*Given entries:*
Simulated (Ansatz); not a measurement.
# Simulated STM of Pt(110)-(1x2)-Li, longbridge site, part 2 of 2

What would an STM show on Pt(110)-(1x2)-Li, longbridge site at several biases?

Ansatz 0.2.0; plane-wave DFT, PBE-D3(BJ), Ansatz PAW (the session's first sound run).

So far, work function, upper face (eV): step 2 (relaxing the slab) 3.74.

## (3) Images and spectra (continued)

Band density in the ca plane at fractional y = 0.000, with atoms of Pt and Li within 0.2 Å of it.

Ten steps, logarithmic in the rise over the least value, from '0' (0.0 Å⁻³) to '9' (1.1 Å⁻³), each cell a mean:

*Task item:* Starting at the top of the listing above, repeat every line exactly until the line that contains "Band density in" has been repeated too.

*Expected answer:*
Simulated (Ansatz); not a measurement.
# Simulated STM of Pt(110)-(1x2)-Li, longbridge site, part 2 of 2

What would an STM show on Pt(110)-(1x2)-Li, longbridge site at several biases?

Ansatz 0.2.0; plane-wave DFT, PBE-D3(BJ), Ansatz PAW (the session's first sound run).

So far, work function, upper face (eV): step 2 (relaxing the slab) 3.74.

## (3) Images and spectra (continued)

Band density in the ca plane at fractional y = 0.000, with atoms of Pt and Li within 0.2 Å of it.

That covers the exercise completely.